REQUIRED ACTION: Below are entries; copy exactly the lines from the one with "Band gap: 1.57" through the one with "The layer was", both included, and leave out the rest.

******************************

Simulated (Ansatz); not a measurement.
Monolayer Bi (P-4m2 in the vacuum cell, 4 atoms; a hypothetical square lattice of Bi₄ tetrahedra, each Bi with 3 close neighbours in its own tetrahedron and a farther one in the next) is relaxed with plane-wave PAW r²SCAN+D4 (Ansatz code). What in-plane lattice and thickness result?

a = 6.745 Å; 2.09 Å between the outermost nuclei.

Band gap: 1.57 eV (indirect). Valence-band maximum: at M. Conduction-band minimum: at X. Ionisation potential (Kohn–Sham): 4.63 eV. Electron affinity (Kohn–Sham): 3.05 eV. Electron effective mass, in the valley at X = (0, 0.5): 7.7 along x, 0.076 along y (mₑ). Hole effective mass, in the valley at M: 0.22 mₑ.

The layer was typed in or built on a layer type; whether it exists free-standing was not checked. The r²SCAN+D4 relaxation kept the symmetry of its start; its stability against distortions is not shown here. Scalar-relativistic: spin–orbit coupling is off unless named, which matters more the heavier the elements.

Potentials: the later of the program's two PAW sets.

******************************

RESPONSE BOX:
Band gap: 1.57 eV (indirect). Valence-band maximum: at M. Conduction-band minimum: at X. Ionisation potential (Kohn–Sham): 4.63 eV. Electron affinity (Kohn–Sham): 3.05 eV. Electron effective mass, in the valley at X = (0, 0.5): 7.7 along x, 0.076 along y (mₑ). Hole effective mass, in the valley at M: 0.22 mₑ.

The layer was typed in or built on a layer type; whether it exists free-standing was not checked. The r²SCAN+D4 relaxation kept the symmetry of its start; its stability against distortions is not shown here. Scalar-relativistic: spin–orbit coupling is off unless named, which matters more the heavier the elements.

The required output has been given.